Work order
Repeat word for word every line of the data below, from the first through the line containing "Formation energies are", and stop there.

Dataset excerpts
• • •

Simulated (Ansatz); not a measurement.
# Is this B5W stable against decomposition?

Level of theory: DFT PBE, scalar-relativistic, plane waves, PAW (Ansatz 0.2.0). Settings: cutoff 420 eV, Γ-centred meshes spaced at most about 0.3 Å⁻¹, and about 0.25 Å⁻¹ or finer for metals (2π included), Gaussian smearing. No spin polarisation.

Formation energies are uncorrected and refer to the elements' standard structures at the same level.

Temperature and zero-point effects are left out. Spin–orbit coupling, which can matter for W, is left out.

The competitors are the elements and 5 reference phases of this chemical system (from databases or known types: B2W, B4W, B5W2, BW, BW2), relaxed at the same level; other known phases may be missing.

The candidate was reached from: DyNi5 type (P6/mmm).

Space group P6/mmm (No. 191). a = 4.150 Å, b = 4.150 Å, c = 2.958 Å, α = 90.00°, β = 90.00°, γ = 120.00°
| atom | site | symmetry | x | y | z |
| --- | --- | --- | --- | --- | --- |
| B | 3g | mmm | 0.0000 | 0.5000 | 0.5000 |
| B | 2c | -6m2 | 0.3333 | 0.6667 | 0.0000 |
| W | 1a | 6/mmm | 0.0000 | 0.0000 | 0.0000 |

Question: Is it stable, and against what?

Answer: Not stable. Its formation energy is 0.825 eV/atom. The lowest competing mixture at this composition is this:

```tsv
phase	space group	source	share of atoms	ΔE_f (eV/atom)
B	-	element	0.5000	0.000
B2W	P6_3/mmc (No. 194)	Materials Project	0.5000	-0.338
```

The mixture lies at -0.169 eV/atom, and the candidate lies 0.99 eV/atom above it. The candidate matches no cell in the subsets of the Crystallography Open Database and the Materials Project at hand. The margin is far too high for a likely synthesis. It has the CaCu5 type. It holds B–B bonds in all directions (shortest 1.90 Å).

• • •

Written response
Simulated (Ansatz); not a measurement.
# Is this B5W stable against decomposition?

Level of theory: DFT PBE, scalar-relativistic, plane waves, PAW (Ansatz 0.2.0). Settings: cutoff 420 eV, Γ-centred meshes spaced at most about 0.3 Å⁻¹, and about 0.25 Å⁻¹ or finer for metals (2π included), Gaussian smearing. No spin polarisation.

Formation energies are uncorrected and refer to the elements' standard structures at the same level.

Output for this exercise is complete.